(Beginning of Data excerpts)

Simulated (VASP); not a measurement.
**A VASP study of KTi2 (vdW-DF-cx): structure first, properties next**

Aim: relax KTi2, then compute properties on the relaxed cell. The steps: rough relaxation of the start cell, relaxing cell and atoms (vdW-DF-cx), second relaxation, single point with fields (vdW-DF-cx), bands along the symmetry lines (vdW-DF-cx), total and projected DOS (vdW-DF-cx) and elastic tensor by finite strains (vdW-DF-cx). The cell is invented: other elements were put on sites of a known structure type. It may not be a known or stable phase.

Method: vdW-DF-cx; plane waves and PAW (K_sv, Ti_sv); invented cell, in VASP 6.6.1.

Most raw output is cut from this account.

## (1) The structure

(End of Data excerpts)

Every line above must appear again in your reply, exactly as written.

Simulated (VASP); not a measurement.
**A VASP study of KTi2 (vdW-DF-cx): structure first, properties next**

Aim: relax KTi2, then compute properties on the relaxed cell. The steps: rough relaxation of the start cell, relaxing cell and atoms (vdW-DF-cx), second relaxation, single point with fields (vdW-DF-cx), bands along the symmetry lines (vdW-DF-cx), total and projected DOS (vdW-DF-cx) and elastic tensor by finite strains (vdW-DF-cx). The cell is invented: other elements were put on sites of a known structure type. It may not be a known or stable phase.

Method: vdW-DF-cx; plane waves and PAW (K_sv, Ti_sv); invented cell, in VASP 6.6.1.

Most raw output is cut from this account.

## (1) The structure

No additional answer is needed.